## Record set:
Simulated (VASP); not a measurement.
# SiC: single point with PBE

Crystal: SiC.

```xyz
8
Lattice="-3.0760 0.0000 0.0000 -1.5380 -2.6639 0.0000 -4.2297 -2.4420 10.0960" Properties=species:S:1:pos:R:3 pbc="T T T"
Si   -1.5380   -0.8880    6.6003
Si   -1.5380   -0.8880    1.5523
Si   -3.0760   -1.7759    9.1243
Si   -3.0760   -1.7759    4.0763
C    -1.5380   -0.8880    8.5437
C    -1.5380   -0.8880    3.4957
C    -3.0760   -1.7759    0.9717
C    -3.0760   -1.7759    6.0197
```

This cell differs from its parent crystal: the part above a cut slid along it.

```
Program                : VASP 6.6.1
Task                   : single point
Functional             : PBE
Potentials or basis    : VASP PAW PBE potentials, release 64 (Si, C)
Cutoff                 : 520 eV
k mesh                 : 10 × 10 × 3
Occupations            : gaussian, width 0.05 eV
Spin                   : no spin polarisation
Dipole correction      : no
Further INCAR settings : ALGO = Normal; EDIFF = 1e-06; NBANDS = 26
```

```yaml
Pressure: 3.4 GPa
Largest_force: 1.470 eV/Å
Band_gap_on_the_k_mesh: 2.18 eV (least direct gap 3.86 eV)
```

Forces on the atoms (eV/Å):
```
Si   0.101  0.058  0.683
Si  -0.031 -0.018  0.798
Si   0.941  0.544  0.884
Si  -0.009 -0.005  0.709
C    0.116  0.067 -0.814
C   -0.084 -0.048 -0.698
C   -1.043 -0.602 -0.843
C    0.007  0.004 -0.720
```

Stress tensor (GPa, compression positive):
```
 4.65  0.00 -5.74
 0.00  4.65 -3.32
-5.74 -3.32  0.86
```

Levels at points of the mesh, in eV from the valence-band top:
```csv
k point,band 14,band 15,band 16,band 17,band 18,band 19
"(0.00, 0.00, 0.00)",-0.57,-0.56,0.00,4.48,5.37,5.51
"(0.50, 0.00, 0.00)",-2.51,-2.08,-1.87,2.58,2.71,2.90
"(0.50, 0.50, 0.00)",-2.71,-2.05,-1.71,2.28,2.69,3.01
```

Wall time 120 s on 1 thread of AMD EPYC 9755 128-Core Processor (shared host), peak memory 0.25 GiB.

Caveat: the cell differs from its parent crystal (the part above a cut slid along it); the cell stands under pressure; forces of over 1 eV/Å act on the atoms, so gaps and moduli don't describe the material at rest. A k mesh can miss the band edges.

## Task item:
Your answer should be the lines of the listing above between the line holding "Stress tensor (GPa, compression" and the line holding "Wall time 120", inclusive, restated word for word and alone.

## Task result:
Stress tensor (GPa, compression positive):
```
 4.65  0.00 -5.74
 0.00  4.65 -3.32
-5.74 -3.32  0.86
```

Levels at points of the mesh, in eV from the valence-band top:
```csv
k point,band 14,band 15,band 16,band 17,band 18,band 19
"(0.00, 0.00, 0.00)",-0.57,-0.56,0.00,4.48,5.37,5.51
"(0.50, 0.00, 0.00)",-2.51,-2.08,-1.87,2.58,2.71,2.90
"(0.50, 0.50, 0.00)",-2.71,-2.05,-1.71,2.28,2.69,3.01
```

Wall time 120 s on 1 thread of AMD EPYC 9755 128-Core Processor (shared host), peak memory 0.25 GiB.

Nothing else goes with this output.